Extract, unchanged, every line from the top of the material below through the line with "Hardware: 1 thread", and no more.

Source information: Begin

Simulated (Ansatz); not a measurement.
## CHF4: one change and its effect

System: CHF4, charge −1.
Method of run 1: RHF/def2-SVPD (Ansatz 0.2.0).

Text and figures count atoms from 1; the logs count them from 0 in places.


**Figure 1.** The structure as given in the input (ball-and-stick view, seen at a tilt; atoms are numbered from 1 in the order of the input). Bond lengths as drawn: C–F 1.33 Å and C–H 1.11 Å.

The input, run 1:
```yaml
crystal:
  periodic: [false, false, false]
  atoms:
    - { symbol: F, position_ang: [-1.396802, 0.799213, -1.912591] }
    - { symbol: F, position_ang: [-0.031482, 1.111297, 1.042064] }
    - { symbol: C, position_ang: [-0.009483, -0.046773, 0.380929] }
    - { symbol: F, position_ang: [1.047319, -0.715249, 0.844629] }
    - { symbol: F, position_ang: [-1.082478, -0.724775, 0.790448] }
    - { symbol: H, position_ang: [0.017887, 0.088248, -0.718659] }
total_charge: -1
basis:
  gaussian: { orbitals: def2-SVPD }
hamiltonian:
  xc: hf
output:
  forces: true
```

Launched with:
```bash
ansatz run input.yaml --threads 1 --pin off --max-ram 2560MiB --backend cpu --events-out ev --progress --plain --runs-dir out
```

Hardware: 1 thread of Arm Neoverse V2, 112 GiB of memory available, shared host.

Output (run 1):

Source information: End

> [Written reply]:
Simulated (Ansatz); not a measurement.
## CHF4: one change and its effect

System: CHF4, charge −1.
Method of run 1: RHF/def2-SVPD (Ansatz 0.2.0).

Text and figures count atoms from 1; the logs count them from 0 in places.


**Figure 1.** The structure as given in the input (ball-and-stick view, seen at a tilt; atoms are numbered from 1 in the order of the input). Bond lengths as drawn: C–F 1.33 Å and C–H 1.11 Å.

The input, run 1:
```yaml
crystal:
  periodic: [false, false, false]
  atoms:
    - { symbol: F, position_ang: [-1.396802, 0.799213, -1.912591] }
    - { symbol: F, position_ang: [-0.031482, 1.111297, 1.042064] }
    - { symbol: C, position_ang: [-0.009483, -0.046773, 0.380929] }
    - { symbol: F, position_ang: [1.047319, -0.715249, 0.844629] }
    - { symbol: F, position_ang: [-1.082478, -0.724775, 0.790448] }
    - { symbol: H, position_ang: [0.017887, 0.088248, -0.718659] }
total_charge: -1
basis:
  gaussian: { orbitals: def2-SVPD }
hamiltonian:
  xc: hf
output:
  forces: true
```

Launched with:
```bash
ansatz run input.yaml --threads 1 --pin off --max-ram 2560MiB --backend cpu --events-out ev --progress --plain --runs-dir out
```

Hardware: 1 thread of Arm Neoverse V2, 112 GiB of memory available, shared host.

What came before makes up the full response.